━━━ DATA SECTION ━━━
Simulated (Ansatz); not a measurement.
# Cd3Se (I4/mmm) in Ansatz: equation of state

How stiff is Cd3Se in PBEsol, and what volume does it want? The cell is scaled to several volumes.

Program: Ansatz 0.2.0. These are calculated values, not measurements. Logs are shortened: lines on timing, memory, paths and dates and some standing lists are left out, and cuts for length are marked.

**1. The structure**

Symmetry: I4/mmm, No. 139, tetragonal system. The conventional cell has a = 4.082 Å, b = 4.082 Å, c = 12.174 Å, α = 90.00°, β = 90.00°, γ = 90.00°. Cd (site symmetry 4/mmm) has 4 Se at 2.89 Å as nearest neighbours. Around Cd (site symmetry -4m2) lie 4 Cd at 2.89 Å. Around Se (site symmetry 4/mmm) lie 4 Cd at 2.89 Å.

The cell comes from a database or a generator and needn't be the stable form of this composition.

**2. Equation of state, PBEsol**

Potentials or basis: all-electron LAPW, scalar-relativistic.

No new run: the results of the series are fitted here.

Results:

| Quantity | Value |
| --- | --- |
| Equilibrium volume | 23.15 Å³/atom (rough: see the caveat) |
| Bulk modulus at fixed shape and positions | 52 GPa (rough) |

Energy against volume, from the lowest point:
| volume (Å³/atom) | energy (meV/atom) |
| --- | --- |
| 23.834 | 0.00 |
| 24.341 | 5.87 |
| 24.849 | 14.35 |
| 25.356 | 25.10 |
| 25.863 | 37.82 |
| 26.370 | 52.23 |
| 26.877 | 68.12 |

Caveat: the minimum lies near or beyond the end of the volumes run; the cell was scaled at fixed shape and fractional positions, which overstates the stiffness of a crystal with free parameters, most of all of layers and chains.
━━━

• [WORK ORDER]: Please transcribe the entries above exactly as written.

• [RESPONSE BOX]:
Simulated (Ansatz); not a measurement.
# Cd3Se (I4/mmm) in Ansatz: equation of state

How stiff is Cd3Se in PBEsol, and what volume does it want? The cell is scaled to several volumes.

Program: Ansatz 0.2.0. These are calculated values, not measurements. Logs are shortened: lines on timing, memory, paths and dates and some standing lists are left out, and cuts for length are marked.

**1. The structure**

Symmetry: I4/mmm, No. 139, tetragonal system. The conventional cell has a = 4.082 Å, b = 4.082 Å, c = 12.174 Å, α = 90.00°, β = 90.00°, γ = 90.00°. Cd (site symmetry 4/mmm) has 4 Se at 2.89 Å as nearest neighbours. Around Cd (site symmetry -4m2) lie 4 Cd at 2.89 Å. Around Se (site symmetry 4/mmm) lie 4 Cd at 2.89 Å.

The cell comes from a database or a generator and needn't be the stable form of this composition.

**2. Equation of state, PBEsol**

Potentials or basis: all-electron LAPW, scalar-relativistic.

No new run: the results of the series are fitted here.

Results:

| Quantity | Value |
| --- | --- |
| Equilibrium volume | 23.15 Å³/atom (rough: see the caveat) |
| Bulk modulus at fixed shape and positions | 52 GPa (rough) |

Energy against volume, from the lowest point:
| volume (Å³/atom) | energy (meV/atom) |
| --- | --- |
| 23.834 | 0.00 |
| 24.341 | 5.87 |
| 24.849 | 14.35 |
| 25.356 | 25.10 |
| 25.863 | 37.82 |
| 26.370 | 52.23 |
| 26.877 | 68.12 |

Caveat: the minimum lies near or beyond the end of the volumes run; the cell was scaled at fixed shape and fractional positions, which overstates the stiffness of a crystal with free parameters, most of all of layers and chains.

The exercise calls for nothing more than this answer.